■ Work item
Your answer should be the complete data, copied exactly.

■ Provided information
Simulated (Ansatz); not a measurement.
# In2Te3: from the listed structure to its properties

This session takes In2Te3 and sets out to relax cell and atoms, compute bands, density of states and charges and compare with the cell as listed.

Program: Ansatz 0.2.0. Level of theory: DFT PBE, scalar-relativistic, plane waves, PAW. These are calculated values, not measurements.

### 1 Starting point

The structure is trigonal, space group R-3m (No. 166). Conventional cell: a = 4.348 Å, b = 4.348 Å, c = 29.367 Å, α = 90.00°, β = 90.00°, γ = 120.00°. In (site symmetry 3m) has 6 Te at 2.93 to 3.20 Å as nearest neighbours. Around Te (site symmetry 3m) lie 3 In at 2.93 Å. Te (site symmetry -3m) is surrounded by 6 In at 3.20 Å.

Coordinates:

■ Written answer
Simulated (Ansatz); not a measurement.
# In2Te3: from the listed structure to its properties

This session takes In2Te3 and sets out to relax cell and atoms, compute bands, density of states and charges and compare with the cell as listed.

Program: Ansatz 0.2.0. Level of theory: DFT PBE, scalar-relativistic, plane waves, PAW. These are calculated values, not measurements.

### 1 Starting point

The structure is trigonal, space group R-3m (No. 166). Conventional cell: a = 4.348 Å, b = 4.348 Å, c = 29.367 Å, α = 90.00°, β = 90.00°, γ = 120.00°. In (site symmetry 3m) has 6 Te at 2.93 to 3.20 Å as nearest neighbours. Around Te (site symmetry 3m) lie 3 In at 2.93 Å. Te (site symmetry -3m) is surrounded by 6 In at 3.20 Å.

Coordinates:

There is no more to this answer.